ACTIVITY:
Repeat the lines of the data that follow, please, starting at the first and stopping after the one with "Barriers: single points".

= = = =
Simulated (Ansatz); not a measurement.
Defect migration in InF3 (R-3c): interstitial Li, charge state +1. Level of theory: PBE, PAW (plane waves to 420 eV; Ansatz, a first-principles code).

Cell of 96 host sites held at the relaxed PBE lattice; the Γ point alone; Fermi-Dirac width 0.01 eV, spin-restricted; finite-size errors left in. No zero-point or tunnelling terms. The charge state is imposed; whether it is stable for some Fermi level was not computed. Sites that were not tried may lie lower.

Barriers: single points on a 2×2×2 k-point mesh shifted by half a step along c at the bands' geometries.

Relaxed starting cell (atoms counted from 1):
= = = =

RESULT:
Simulated (Ansatz); not a measurement.
Defect migration in InF3 (R-3c): interstitial Li, charge state +1. Level of theory: PBE, PAW (plane waves to 420 eV; Ansatz, a first-principles code).

Cell of 96 host sites held at the relaxed PBE lattice; the Γ point alone; Fermi-Dirac width 0.01 eV, spin-restricted; finite-size errors left in. No zero-point or tunnelling terms. The charge state is imposed; whether it is stable for some Fermi level was not computed. Sites that were not tried may lie lower.

Barriers: single points on a 2×2×2 k-point mesh shifted by half a step along c at the bands' geometries.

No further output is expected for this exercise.